*-*-*

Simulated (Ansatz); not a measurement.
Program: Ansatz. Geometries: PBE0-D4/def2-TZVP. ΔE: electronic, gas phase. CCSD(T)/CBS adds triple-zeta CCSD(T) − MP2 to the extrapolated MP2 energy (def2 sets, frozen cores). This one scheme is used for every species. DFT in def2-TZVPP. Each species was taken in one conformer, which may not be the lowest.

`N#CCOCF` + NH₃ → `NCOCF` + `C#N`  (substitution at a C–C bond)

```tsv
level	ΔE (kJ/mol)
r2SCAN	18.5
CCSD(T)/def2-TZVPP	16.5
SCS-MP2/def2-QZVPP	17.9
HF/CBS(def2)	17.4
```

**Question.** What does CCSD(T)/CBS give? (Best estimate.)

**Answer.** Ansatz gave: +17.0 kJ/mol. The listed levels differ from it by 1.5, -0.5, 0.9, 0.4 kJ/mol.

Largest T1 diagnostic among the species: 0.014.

*-*-*

The answer is every entry, repeated word for word.

**Your response:**
Simulated (Ansatz); not a measurement.
Program: Ansatz. Geometries: PBE0-D4/def2-TZVP. ΔE: electronic, gas phase. CCSD(T)/CBS adds triple-zeta CCSD(T) − MP2 to the extrapolated MP2 energy (def2 sets, frozen cores). This one scheme is used for every species. DFT in def2-TZVPP. Each species was taken in one conformer, which may not be the lowest.

`N#CCOCF` + NH₃ → `NCOCF` + `C#N`  (substitution at a C–C bond)

```tsv
level	ΔE (kJ/mol)
r2SCAN	18.5
CCSD(T)/def2-TZVPP	16.5
SCS-MP2/def2-QZVPP	17.9
HF/CBS(def2)	17.4
```

**Question.** What does CCSD(T)/CBS give? (Best estimate.)

**Answer.** Ansatz gave: +17.0 kJ/mol. The listed levels differ from it by 1.5, -0.5, 0.9, 0.4 kJ/mol.

Largest T1 diagnostic among the species: 0.014.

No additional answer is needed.